________________________

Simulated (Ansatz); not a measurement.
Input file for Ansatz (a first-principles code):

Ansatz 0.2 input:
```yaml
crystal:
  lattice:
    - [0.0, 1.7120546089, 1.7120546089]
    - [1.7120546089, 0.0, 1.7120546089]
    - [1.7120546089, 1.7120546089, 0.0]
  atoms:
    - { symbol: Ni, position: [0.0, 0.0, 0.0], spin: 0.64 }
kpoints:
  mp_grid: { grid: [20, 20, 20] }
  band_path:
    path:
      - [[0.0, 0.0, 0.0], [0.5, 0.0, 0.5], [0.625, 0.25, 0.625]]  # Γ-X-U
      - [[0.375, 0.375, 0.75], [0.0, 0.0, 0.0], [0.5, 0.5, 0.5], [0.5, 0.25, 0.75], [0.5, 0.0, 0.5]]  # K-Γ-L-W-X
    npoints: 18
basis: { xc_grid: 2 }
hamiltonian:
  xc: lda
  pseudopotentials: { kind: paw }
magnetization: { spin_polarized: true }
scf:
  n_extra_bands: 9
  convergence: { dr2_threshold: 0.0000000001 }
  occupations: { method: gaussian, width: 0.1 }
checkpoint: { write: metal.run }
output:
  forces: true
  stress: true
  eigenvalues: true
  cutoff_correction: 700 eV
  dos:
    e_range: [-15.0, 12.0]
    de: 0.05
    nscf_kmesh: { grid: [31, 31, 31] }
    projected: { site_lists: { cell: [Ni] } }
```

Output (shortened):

________________________

◆ REQUIREMENT
Please retype all of the lines above exactly as they stand.

◆ EXPECTED ANSWER
Simulated (Ansatz); not a measurement.
Input file for Ansatz (a first-principles code):

Ansatz 0.2 input:
```yaml
crystal:
  lattice:
    - [0.0, 1.7120546089, 1.7120546089]
    - [1.7120546089, 0.0, 1.7120546089]
    - [1.7120546089, 1.7120546089, 0.0]
  atoms:
    - { symbol: Ni, position: [0.0, 0.0, 0.0], spin: 0.64 }
kpoints:
  mp_grid: { grid: [20, 20, 20] }
  band_path:
    path:
      - [[0.0, 0.0, 0.0], [0.5, 0.0, 0.5], [0.625, 0.25, 0.625]]  # Γ-X-U
      - [[0.375, 0.375, 0.75], [0.0, 0.0, 0.0], [0.5, 0.5, 0.5], [0.5, 0.25, 0.75], [0.5, 0.0, 0.5]]  # K-Γ-L-W-X
    npoints: 18
basis: { xc_grid: 2 }
hamiltonian:
  xc: lda
  pseudopotentials: { kind: paw }
magnetization: { spin_polarized: true }
scf:
  n_extra_bands: 9
  convergence: { dr2_threshold: 0.0000000001 }
  occupations: { method: gaussian, width: 0.1 }
checkpoint: { write: metal.run }
output:
  forces: true
  stress: true
  eigenvalues: true
  cutoff_correction: 700 eV
  dos:
    e_range: [-15.0, 12.0]
    de: 0.05
    nscf_kmesh: { grid: [31, 31, 31] }
    projected: { site_lists: { cell: [Ni] } }
```

Output (shortened):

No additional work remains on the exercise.